RECORD SET →
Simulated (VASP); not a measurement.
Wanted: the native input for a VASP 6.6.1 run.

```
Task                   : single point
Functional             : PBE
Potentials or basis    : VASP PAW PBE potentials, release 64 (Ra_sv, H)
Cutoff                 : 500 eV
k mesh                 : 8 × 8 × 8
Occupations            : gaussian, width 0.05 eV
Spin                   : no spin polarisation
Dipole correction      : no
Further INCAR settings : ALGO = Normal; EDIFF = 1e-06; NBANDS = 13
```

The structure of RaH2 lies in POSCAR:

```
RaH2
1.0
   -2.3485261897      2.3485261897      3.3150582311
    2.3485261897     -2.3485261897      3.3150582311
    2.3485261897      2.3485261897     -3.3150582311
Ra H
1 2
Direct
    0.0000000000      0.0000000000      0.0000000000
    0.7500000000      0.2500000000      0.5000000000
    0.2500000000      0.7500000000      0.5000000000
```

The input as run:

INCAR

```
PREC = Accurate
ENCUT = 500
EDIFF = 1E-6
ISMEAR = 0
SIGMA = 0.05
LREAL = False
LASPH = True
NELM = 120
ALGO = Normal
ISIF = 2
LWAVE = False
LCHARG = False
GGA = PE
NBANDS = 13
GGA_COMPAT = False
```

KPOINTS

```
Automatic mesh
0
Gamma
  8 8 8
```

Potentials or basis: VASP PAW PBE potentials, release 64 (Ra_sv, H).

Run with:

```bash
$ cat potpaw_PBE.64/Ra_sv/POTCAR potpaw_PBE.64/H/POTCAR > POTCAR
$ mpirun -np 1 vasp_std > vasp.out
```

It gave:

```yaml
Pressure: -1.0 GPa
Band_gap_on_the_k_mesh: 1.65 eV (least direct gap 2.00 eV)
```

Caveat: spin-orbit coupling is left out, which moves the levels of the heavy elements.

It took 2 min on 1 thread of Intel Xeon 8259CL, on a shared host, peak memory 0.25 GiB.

WORK REQUEST → Each line from the first line of the entries up to and including the line containing "Caveat: spin-orbit coupling" should be transcribed exactly, with all other lines left out.

EXPECTED ANSWER →
Simulated (VASP); not a measurement.
Wanted: the native input for a VASP 6.6.1 run.

```
Task                   : single point
Functional             : PBE
Potentials or basis    : VASP PAW PBE potentials, release 64 (Ra_sv, H)
Cutoff                 : 500 eV
k mesh                 : 8 × 8 × 8
Occupations            : gaussian, width 0.05 eV
Spin                   : no spin polarisation
Dipole correction      : no
Further INCAR settings : ALGO = Normal; EDIFF = 1e-06; NBANDS = 13
```

The structure of RaH2 lies in POSCAR:

```
RaH2
1.0
   -2.3485261897      2.3485261897      3.3150582311
    2.3485261897     -2.3485261897      3.3150582311
    2.3485261897      2.3485261897     -3.3150582311
Ra H
1 2
Direct
    0.0000000000      0.0000000000      0.0000000000
    0.7500000000      0.2500000000      0.5000000000
    0.2500000000      0.7500000000      0.5000000000
```

The input as run:

INCAR

```
PREC = Accurate
ENCUT = 500
EDIFF = 1E-6
ISMEAR = 0
SIGMA = 0.05
LREAL = False
LASPH = True
NELM = 120
ALGO = Normal
ISIF = 2
LWAVE = False
LCHARG = False
GGA = PE
NBANDS = 13
GGA_COMPAT = False
```

KPOINTS

```
Automatic mesh
0
Gamma
  8 8 8
```

Potentials or basis: VASP PAW PBE potentials, release 64 (Ra_sv, H).

Run with:

```bash
$ cat potpaw_PBE.64/Ra_sv/POTCAR potpaw_PBE.64/H/POTCAR > POTCAR
$ mpirun -np 1 vasp_std > vasp.out
```

It gave:

```yaml
Pressure: -1.0 GPa
Band_gap_on_the_k_mesh: 1.65 eV (least direct gap 2.00 eV)
```

Caveat: spin-orbit coupling is left out, which moves the levels of the heavy elements.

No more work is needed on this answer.